PROVIDED MATERIAL
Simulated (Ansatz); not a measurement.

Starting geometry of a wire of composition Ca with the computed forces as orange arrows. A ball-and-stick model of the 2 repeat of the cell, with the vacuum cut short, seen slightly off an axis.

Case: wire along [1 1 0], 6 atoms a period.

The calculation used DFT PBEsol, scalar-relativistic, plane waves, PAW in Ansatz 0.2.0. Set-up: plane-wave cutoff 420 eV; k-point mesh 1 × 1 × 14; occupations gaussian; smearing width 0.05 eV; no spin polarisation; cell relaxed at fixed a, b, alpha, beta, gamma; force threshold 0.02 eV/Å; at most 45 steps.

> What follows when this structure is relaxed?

EXERCISE
Output only an exact transcription of the lines above from the one with "Starting geometry of" up to and including the one with "Case: wire along [1 1 0], 6 atoms a period.".

PROBLEM SOLUTION
Starting geometry of a wire of composition Ca with the computed forces as orange arrows. A ball-and-stick model of the 2 repeat of the cell, with the vacuum cut short, seen slightly off an axis.

Case: wire along [1 1 0], 6 atoms a period.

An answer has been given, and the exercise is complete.